*Work item:* Please retype the records below exactly, from the first line down to and including the line with "A freely propagating, adiabatic, planar".

*Records supplied:*
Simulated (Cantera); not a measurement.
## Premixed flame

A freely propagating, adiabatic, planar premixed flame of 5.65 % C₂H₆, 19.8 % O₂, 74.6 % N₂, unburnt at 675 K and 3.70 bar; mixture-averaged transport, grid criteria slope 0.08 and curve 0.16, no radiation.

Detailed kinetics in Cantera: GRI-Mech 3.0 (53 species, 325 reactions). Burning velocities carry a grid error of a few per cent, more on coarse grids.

*Answer area:*
Simulated (Cantera); not a measurement.
## Premixed flame

A freely propagating, adiabatic, planar premixed flame of 5.65 % C₂H₆, 19.8 % O₂, 74.6 % N₂, unburnt at 675 K and 3.70 bar; mixture-averaged transport, grid criteria slope 0.08 and curve 0.16, no radiation.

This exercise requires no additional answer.